**Activity**. All of these records need to be duplicated exactly.

**Dataset records**.
··········

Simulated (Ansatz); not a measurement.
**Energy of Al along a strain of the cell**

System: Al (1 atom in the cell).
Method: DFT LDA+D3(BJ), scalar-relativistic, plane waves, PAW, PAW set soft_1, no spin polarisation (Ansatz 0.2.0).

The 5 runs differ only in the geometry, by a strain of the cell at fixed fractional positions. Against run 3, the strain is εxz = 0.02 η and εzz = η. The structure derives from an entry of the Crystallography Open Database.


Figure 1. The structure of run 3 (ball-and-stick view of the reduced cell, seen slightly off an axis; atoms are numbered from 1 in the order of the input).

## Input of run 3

··········

**Solution**.
Simulated (Ansatz); not a measurement.
**Energy of Al along a strain of the cell**

System: Al (1 atom in the cell).
Method: DFT LDA+D3(BJ), scalar-relativistic, plane waves, PAW, PAW set soft_1, no spin polarisation (Ansatz 0.2.0).

The 5 runs differ only in the geometry, by a strain of the cell at fixed fractional positions. Against run 3, the strain is εxz = 0.02 η and εzz = η. The structure derives from an entry of the Crystallography Open Database.


Figure 1. The structure of run 3 (ball-and-stick view of the reduced cell, seen slightly off an axis; atoms are numbered from 1 in the order of the input).

## Input of run 3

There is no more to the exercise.